* [Action item]:
Write out the lines from the top of the material through the line with "# P, a composed", exactly and with nothing added.

* [Records provided]:
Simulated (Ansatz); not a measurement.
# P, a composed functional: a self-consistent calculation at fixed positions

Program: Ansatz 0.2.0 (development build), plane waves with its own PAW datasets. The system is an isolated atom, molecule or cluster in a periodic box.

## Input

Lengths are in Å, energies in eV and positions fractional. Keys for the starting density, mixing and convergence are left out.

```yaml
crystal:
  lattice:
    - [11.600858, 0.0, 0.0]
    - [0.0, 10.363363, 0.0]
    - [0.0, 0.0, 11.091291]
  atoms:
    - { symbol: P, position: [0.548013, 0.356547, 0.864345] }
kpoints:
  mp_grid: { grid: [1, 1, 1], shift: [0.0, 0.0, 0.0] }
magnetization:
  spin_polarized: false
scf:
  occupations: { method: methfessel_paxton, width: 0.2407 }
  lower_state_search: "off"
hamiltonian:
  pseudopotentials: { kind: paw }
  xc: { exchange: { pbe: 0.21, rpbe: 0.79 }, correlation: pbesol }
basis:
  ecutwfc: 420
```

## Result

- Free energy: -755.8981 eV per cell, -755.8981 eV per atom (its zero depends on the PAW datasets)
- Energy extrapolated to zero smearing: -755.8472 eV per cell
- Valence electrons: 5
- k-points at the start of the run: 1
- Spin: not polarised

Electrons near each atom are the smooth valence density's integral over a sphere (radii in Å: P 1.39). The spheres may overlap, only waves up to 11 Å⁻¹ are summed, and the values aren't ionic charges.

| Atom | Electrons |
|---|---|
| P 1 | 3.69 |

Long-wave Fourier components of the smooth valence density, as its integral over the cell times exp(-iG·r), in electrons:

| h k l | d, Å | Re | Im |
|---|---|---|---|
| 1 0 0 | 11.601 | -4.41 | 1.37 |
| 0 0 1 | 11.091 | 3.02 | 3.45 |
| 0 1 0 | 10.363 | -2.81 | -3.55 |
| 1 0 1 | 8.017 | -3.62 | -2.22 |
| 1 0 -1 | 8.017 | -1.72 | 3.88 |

* [Task solution]:
Simulated (Ansatz); not a measurement.
# P, a composed functional: a self-consistent calculation at fixed positions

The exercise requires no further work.